| DATA FOR REVIEW |
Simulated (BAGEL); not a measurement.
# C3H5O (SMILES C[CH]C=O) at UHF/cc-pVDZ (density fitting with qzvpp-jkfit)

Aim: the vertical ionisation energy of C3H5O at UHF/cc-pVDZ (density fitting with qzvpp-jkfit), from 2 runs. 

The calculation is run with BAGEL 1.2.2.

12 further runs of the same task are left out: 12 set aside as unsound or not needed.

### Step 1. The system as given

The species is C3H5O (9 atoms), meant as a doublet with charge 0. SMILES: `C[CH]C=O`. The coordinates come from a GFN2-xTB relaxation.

| WORK ITEM |
Retype the listing above in full, exactly as it stands.

| TASK RESPONSE |
Simulated (BAGEL); not a measurement.
# C3H5O (SMILES C[CH]C=O) at UHF/cc-pVDZ (density fitting with qzvpp-jkfit)

Aim: the vertical ionisation energy of C3H5O at UHF/cc-pVDZ (density fitting with qzvpp-jkfit), from 2 runs. 

The calculation is run with BAGEL 1.2.2.

12 further runs of the same task are left out: 12 set aside as unsound or not needed.

### Step 1. The system as given

The species is C3H5O (9 atoms), meant as a doublet with charge 0. SMILES: `C[CH]C=O`. The coordinates come from a GFN2-xTB relaxation.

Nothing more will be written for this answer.